▸ RECORD EXCERPTS
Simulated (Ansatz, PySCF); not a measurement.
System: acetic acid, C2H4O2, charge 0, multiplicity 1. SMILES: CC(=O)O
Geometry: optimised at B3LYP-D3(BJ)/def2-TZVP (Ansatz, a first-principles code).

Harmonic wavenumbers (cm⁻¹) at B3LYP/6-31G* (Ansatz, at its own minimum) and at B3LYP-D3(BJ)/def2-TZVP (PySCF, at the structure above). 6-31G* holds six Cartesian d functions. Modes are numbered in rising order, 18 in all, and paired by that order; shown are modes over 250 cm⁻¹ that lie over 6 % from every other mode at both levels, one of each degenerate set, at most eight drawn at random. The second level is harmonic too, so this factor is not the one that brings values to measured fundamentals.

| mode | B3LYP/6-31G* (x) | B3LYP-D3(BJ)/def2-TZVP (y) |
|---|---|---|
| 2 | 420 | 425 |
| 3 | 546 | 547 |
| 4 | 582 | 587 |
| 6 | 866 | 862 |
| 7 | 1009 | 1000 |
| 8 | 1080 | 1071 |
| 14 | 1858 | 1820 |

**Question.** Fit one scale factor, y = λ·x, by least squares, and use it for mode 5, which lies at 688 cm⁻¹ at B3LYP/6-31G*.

▸ WORK ORDER
Reproduce word for word the material above, beginning with the line that contains "Geometry: optimised at" and ending with the line that contains "582 | 587 |".

▸ TASK ANSWER
Geometry: optimised at B3LYP-D3(BJ)/def2-TZVP (Ansatz, a first-principles code).

Harmonic wavenumbers (cm⁻¹) at B3LYP/6-31G* (Ansatz, at its own minimum) and at B3LYP-D3(BJ)/def2-TZVP (PySCF, at the structure above). 6-31G* holds six Cartesian d functions. Modes are numbered in rising order, 18 in all, and paired by that order; shown are modes over 250 cm⁻¹ that lie over 6 % from every other mode at both levels, one of each degenerate set, at most eight drawn at random. The second level is harmonic too, so this factor is not the one that brings values to measured fundamentals.

| mode | B3LYP/6-31G* (x) | B3LYP-D3(BJ)/def2-TZVP (y) |
|---|---|---|
| 2 | 420 | 425 |
| 3 | 546 | 547 |
| 4 | 582 | 587 |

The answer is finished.